* [Assigned task]: Output the records exactly. Include every line.

* [Record excerpts]:
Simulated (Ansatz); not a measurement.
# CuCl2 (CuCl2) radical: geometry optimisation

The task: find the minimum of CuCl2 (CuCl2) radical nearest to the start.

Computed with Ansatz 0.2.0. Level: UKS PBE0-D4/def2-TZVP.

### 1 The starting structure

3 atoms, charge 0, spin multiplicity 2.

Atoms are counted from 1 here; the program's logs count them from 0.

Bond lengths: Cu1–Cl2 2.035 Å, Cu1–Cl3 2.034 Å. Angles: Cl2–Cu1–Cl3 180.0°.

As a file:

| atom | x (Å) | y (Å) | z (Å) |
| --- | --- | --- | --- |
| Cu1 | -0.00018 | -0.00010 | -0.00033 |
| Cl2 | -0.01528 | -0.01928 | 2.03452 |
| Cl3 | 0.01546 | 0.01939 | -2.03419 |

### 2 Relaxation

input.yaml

* [Task answer]:
Simulated (Ansatz); not a measurement.
# CuCl2 (CuCl2) radical: geometry optimisation

The task: find the minimum of CuCl2 (CuCl2) radical nearest to the start.

Computed with Ansatz 0.2.0. Level: UKS PBE0-D4/def2-TZVP.

### 1 The starting structure

3 atoms, charge 0, spin multiplicity 2.

Atoms are counted from 1 here; the program's logs count them from 0.

Bond lengths: Cu1–Cl2 2.035 Å, Cu1–Cl3 2.034 Å. Angles: Cl2–Cu1–Cl3 180.0°.

As a file:

| atom | x (Å) | y (Å) | z (Å) |
| --- | --- | --- | --- |
| Cu1 | -0.00018 | -0.00010 | -0.00033 |
| Cl2 | -0.01528 | -0.01928 | 2.03452 |
| Cl3 | 0.01546 | 0.01939 | -2.03419 |

### 2 Relaxation

input.yaml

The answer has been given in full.